────
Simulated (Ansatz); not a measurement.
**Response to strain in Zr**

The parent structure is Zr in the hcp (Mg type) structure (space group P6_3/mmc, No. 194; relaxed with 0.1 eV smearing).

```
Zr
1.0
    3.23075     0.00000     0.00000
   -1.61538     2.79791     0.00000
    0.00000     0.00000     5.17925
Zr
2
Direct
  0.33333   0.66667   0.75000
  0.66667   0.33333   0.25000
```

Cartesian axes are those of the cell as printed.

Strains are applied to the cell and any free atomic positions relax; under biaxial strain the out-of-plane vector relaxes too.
────

In full and without error, retype the entries above.

Simulated (Ansatz); not a measurement.
**Response to strain in Zr**

The parent structure is Zr in the hcp (Mg type) structure (space group P6_3/mmc, No. 194; relaxed with 0.1 eV smearing).

```
Zr
1.0
    3.23075     0.00000     0.00000
   -1.61538     2.79791     0.00000
    0.00000     0.00000     5.17925
Zr
2
Direct
  0.33333   0.66667   0.75000
  0.66667   0.33333   0.25000
```

Cartesian axes are those of the cell as printed.

Strains are applied to the cell and any free atomic positions relax; under biaxial strain the out-of-plane vector relaxes too.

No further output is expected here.